- _Requirement_:
Copy exactly, please, the lines of the data from its start through the line containing "Cell that was".

- _Records supplied_:
::::::

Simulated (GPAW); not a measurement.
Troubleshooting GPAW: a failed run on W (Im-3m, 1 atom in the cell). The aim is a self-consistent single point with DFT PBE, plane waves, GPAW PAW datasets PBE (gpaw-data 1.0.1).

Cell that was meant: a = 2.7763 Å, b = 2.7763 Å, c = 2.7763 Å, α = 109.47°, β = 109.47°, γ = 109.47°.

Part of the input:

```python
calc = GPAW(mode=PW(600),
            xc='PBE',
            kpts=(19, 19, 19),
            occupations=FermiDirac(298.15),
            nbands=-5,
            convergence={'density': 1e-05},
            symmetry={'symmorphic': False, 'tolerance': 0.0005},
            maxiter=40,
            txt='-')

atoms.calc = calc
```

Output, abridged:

::::::

- _Task output_:
Simulated (GPAW); not a measurement.
Troubleshooting GPAW: a failed run on W (Im-3m, 1 atom in the cell). The aim is a self-consistent single point with DFT PBE, plane waves, GPAW PAW datasets PBE (gpaw-data 1.0.1).

Cell that was meant: a = 2.7763 Å, b = 2.7763 Å, c = 2.7763 Å, α = 109.47°, β = 109.47°, γ = 109.47°.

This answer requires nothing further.